--- Entries shown Enclosed Below ---

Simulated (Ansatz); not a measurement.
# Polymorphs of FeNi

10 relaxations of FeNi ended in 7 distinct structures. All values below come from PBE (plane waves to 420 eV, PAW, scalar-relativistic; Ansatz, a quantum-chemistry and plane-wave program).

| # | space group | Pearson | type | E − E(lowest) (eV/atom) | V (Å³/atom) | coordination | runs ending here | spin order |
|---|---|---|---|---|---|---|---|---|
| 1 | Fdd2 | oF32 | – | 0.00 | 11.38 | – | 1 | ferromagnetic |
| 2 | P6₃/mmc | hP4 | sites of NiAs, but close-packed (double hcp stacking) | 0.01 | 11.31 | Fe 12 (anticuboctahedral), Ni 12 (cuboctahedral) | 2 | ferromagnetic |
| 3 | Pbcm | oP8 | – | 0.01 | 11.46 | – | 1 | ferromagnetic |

--- End of Enclosed Entries shown ---

Requirement> The entries shown above must be reproduced in full, exactly as written.

Reply>
Simulated (Ansatz); not a measurement.
# Polymorphs of FeNi

10 relaxations of FeNi ended in 7 distinct structures. All values below come from PBE (plane waves to 420 eV, PAW, scalar-relativistic; Ansatz, a quantum-chemistry and plane-wave program).

| # | space group | Pearson | type | E − E(lowest) (eV/atom) | V (Å³/atom) | coordination | runs ending here | spin order |
|---|---|---|---|---|---|---|---|---|
| 1 | Fdd2 | oF32 | – | 0.00 | 11.38 | – | 1 | ferromagnetic |
| 2 | P6₃/mmc | hP4 | sites of NiAs, but close-packed (double hcp stacking) | 0.01 | 11.31 | Fe 12 (anticuboctahedral), Ni 12 (cuboctahedral) | 2 | ferromagnetic |
| 3 | Pbcm | oP8 | – | 0.01 | 11.46 | – | 1 | ferromagnetic |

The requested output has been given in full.